Data extract |
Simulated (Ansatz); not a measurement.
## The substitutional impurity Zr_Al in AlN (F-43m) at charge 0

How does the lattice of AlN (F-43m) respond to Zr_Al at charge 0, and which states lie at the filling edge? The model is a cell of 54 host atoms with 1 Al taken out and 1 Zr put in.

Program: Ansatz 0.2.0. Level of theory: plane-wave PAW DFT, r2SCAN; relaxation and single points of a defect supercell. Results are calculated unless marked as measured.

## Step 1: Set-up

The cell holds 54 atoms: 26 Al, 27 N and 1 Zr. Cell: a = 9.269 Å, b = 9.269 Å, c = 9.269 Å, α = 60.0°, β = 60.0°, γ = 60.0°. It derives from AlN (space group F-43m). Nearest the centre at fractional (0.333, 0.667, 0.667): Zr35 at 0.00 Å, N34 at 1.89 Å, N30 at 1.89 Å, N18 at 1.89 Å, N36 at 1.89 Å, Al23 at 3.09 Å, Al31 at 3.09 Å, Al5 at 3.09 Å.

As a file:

Exercise |
Keep both end lines and retype everything in the records above from the line containing "How does the" through the line containing "The cell holds", exactly, with nothing else.

Exercise output |
How does the lattice of AlN (F-43m) respond to Zr_Al at charge 0, and which states lie at the filling edge? The model is a cell of 54 host atoms with 1 Al taken out and 1 Zr put in.

Program: Ansatz 0.2.0. Level of theory: plane-wave PAW DFT, r2SCAN; relaxation and single points of a defect supercell. Results are calculated unless marked as measured.

## Step 1: Set-up

The cell holds 54 atoms: 26 Al, 27 N and 1 Zr. Cell: a = 9.269 Å, b = 9.269 Å, c = 9.269 Å, α = 60.0°, β = 60.0°, γ = 60.0°. It derives from AlN (space group F-43m). Nearest the centre at fractional (0.333, 0.667, 0.667): Zr35 at 0.00 Å, N34 at 1.89 Å, N30 at 1.89 Å, N18 at 1.89 Å, N36 at 1.89 Å, Al23 at 3.09 Å, Al31 at 3.09 Å, Al5 at 3.09 Å.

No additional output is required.